▶ _REQUIREMENT_: In full and unaltered, output the records below.

Start of DATA EXCERPTS
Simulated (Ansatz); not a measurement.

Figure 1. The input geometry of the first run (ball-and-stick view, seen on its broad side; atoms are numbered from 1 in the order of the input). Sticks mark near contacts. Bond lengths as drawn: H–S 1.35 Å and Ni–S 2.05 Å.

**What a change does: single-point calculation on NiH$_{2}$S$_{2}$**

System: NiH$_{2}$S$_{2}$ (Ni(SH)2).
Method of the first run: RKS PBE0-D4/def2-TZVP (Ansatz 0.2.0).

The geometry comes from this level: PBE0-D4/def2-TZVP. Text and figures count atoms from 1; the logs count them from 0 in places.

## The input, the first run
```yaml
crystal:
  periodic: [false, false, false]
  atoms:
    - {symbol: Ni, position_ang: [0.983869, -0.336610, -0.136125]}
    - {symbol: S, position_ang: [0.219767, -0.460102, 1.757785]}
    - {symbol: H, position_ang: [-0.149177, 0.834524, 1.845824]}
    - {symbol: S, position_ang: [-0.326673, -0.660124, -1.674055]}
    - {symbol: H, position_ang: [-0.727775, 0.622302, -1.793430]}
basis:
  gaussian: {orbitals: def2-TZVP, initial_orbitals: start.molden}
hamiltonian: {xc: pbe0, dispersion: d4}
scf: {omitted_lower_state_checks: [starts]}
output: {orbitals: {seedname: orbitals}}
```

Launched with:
End of DATA EXCERPTS

▶ _EXERCISE OUTPUT_:
Simulated (Ansatz); not a measurement.

Figure 1. The input geometry of the first run (ball-and-stick view, seen on its broad side; atoms are numbered from 1 in the order of the input). Sticks mark near contacts. Bond lengths as drawn: H–S 1.35 Å and Ni–S 2.05 Å.

**What a change does: single-point calculation on NiH$_{2}$S$_{2}$**

System: NiH$_{2}$S$_{2}$ (Ni(SH)2).
Method of the first run: RKS PBE0-D4/def2-TZVP (Ansatz 0.2.0).

The geometry comes from this level: PBE0-D4/def2-TZVP. Text and figures count atoms from 1; the logs count them from 0 in places.

## The input, the first run
```yaml
crystal:
  periodic: [false, false, false]
  atoms:
    - {symbol: Ni, position_ang: [0.983869, -0.336610, -0.136125]}
    - {symbol: S, position_ang: [0.219767, -0.460102, 1.757785]}
    - {symbol: H, position_ang: [-0.149177, 0.834524, 1.845824]}
    - {symbol: S, position_ang: [-0.326673, -0.660124, -1.674055]}
    - {symbol: H, position_ang: [-0.727775, 0.622302, -1.793430]}
basis:
  gaussian: {orbitals: def2-TZVP, initial_orbitals: start.molden}
hamiltonian: {xc: pbe0, dispersion: d4}
scf: {omitted_lower_state_checks: [starts]}
output: {orbitals: {seedname: orbitals}}
```

Launched with:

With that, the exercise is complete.